▶ **MATERIAL PROVIDED**
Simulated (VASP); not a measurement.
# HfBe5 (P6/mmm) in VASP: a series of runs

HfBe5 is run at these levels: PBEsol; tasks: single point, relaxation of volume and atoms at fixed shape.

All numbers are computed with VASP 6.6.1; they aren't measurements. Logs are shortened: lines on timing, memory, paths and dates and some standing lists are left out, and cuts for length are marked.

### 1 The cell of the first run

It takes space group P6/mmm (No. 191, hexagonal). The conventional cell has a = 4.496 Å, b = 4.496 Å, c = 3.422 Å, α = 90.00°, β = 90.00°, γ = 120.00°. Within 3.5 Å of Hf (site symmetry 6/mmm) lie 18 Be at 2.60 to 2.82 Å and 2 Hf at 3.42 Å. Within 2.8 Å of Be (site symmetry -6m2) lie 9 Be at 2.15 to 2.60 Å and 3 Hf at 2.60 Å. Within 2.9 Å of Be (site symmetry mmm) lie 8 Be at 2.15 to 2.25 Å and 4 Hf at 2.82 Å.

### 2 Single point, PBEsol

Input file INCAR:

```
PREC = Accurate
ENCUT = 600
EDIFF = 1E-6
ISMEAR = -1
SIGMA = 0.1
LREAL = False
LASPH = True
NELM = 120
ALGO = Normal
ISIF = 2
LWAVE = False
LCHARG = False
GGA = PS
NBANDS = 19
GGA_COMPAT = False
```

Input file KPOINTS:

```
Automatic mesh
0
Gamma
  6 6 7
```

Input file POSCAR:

▶ **WORK ITEM**
Each line of the data above should appear again in your answer, exactly as given.

▶ **PROBLEM SOLUTION**
Simulated (VASP); not a measurement.
# HfBe5 (P6/mmm) in VASP: a series of runs

HfBe5 is run at these levels: PBEsol; tasks: single point, relaxation of volume and atoms at fixed shape.

All numbers are computed with VASP 6.6.1; they aren't measurements. Logs are shortened: lines on timing, memory, paths and dates and some standing lists are left out, and cuts for length are marked.

### 1 The cell of the first run

It takes space group P6/mmm (No. 191, hexagonal). The conventional cell has a = 4.496 Å, b = 4.496 Å, c = 3.422 Å, α = 90.00°, β = 90.00°, γ = 120.00°. Within 3.5 Å of Hf (site symmetry 6/mmm) lie 18 Be at 2.60 to 2.82 Å and 2 Hf at 3.42 Å. Within 2.8 Å of Be (site symmetry -6m2) lie 9 Be at 2.15 to 2.60 Å and 3 Hf at 2.60 Å. Within 2.9 Å of Be (site symmetry mmm) lie 8 Be at 2.15 to 2.25 Å and 4 Hf at 2.82 Å.

### 2 Single point, PBEsol

Input file INCAR:

```
PREC = Accurate
ENCUT = 600
EDIFF = 1E-6
ISMEAR = -1
SIGMA = 0.1
LREAL = False
LASPH = True
NELM = 120
ALGO = Normal
ISIF = 2
LWAVE = False
LCHARG = False
GGA = PS
NBANDS = 19
GGA_COMPAT = False
```

Input file KPOINTS:

```
Automatic mesh
0
Gamma
  6 6 7
```

Input file POSCAR:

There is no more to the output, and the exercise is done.